## WORK INSTRUCTION
A word-for-word repeat of the records below is what this calls for.

## RECORD SET
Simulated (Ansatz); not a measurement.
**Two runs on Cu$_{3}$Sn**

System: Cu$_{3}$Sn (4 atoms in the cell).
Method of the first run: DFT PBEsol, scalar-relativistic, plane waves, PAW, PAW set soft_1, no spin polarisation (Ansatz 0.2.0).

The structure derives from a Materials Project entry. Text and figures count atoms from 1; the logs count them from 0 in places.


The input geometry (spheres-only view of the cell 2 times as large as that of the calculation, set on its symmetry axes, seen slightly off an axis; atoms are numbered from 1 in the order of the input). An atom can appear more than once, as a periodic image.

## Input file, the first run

## EXERCISE SOLUTION
Simulated (Ansatz); not a measurement.
**Two runs on Cu$_{3}$Sn**

System: Cu$_{3}$Sn (4 atoms in the cell).
Method of the first run: DFT PBEsol, scalar-relativistic, plane waves, PAW, PAW set soft_1, no spin polarisation (Ansatz 0.2.0).

The structure derives from a Materials Project entry. Text and figures count atoms from 1; the logs count them from 0 in places.


The input geometry (spheres-only view of the cell 2 times as large as that of the calculation, set on its symmetry axes, seen slightly off an axis; atoms are numbered from 1 in the order of the input). An atom can appear more than once, as a periodic image.

## Input file, the first run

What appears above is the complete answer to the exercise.